▶ _Required action_
Nothing in the entries may be dropped: restate them word for word.

══ Data for analysis

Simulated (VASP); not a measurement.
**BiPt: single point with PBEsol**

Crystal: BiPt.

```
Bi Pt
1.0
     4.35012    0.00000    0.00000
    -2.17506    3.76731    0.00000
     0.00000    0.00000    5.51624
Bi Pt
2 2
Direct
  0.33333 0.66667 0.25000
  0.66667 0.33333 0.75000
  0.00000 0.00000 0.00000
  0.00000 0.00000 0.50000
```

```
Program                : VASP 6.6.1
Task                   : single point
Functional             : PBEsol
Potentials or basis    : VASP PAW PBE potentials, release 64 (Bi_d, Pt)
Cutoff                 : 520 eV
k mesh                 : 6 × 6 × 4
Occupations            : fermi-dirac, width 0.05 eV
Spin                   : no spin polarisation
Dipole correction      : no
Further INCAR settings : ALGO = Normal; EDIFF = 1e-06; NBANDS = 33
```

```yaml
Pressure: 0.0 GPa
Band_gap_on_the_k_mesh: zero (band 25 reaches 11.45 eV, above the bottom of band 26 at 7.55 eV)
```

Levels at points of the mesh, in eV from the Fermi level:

════

▶ _Written reply_
Simulated (VASP); not a measurement.
**BiPt: single point with PBEsol**

Crystal: BiPt.

```
Bi Pt
1.0
     4.35012    0.00000    0.00000
    -2.17506    3.76731    0.00000
     0.00000    0.00000    5.51624
Bi Pt
2 2
Direct
  0.33333 0.66667 0.25000
  0.66667 0.33333 0.75000
  0.00000 0.00000 0.00000
  0.00000 0.00000 0.50000
```

```
Program                : VASP 6.6.1
Task                   : single point
Functional             : PBEsol
Potentials or basis    : VASP PAW PBE potentials, release 64 (Bi_d, Pt)
Cutoff                 : 520 eV
k mesh                 : 6 × 6 × 4
Occupations            : fermi-dirac, width 0.05 eV
Spin                   : no spin polarisation
Dipole correction      : no
Further INCAR settings : ALGO = Normal; EDIFF = 1e-06; NBANDS = 33
```

```yaml
Pressure: 0.0 GPa
Band_gap_on_the_k_mesh: zero (band 25 reaches 11.45 eV, above the bottom of band 26 at 7.55 eV)
```

Levels at points of the mesh, in eV from the Fermi level:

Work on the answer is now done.